> _Action item_:
Print the complete listing so that it matches the original exactly.

┄┄┄┄┄┄┄┄┄┄┄┄┄┄┄┄┄┄┄┄
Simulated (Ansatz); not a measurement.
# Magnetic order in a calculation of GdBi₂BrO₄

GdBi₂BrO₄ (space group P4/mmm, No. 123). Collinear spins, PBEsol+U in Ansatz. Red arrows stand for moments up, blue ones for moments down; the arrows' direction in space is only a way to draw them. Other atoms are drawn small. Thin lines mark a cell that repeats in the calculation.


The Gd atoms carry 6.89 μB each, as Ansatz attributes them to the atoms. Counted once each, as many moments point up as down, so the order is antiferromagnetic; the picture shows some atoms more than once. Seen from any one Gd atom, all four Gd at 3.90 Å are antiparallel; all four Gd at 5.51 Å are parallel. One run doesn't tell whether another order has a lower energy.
┄┄┄┄┄┄┄┄┄┄┄┄┄┄┄┄┄┄┄┄

> _Reply_:
Simulated (Ansatz); not a measurement.
# Magnetic order in a calculation of GdBi₂BrO₄

GdBi₂BrO₄ (space group P4/mmm, No. 123). Collinear spins, PBEsol+U in Ansatz. Red arrows stand for moments up, blue ones for moments down; the arrows' direction in space is only a way to draw them. Other atoms are drawn small. Thin lines mark a cell that repeats in the calculation.


The Gd atoms carry 6.89 μB each, as Ansatz attributes them to the atoms. Counted once each, as many moments point up as down, so the order is antiferromagnetic; the picture shows some atoms more than once. Seen from any one Gd atom, all four Gd at 3.90 Å are antiparallel; all four Gd at 5.51 Å are parallel. One run doesn't tell whether another order has a lower energy.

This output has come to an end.